**WORK ITEM**
Copy exactly the stretch of data below from the line with "Aim: see whether" through the line with "The starting structure, seen", including both of those lines.

**PROVIDED INFORMATION**
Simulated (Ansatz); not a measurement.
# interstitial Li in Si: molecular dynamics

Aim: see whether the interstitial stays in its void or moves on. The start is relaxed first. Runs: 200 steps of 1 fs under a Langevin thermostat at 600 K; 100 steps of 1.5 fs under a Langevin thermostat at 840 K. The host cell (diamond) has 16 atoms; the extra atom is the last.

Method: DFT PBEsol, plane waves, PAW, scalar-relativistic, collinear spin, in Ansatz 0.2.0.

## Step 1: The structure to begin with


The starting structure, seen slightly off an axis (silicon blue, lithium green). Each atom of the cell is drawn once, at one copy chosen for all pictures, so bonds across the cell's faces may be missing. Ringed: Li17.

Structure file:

**RESULT**
Aim: see whether the interstitial stays in its void or moves on. The start is relaxed first. Runs: 200 steps of 1 fs under a Langevin thermostat at 600 K; 100 steps of 1.5 fs under a Langevin thermostat at 840 K. The host cell (diamond) has 16 atoms; the extra atom is the last.

Method: DFT PBEsol, plane waves, PAW, scalar-relativistic, collinear spin, in Ansatz 0.2.0.

## Step 1: The structure to begin with


The starting structure, seen slightly off an axis (silicon blue, lithium green). Each atom of the cell is drawn once, at one copy chosen for all pictures, so bonds across the cell's faces may be missing. Ringed: Li17.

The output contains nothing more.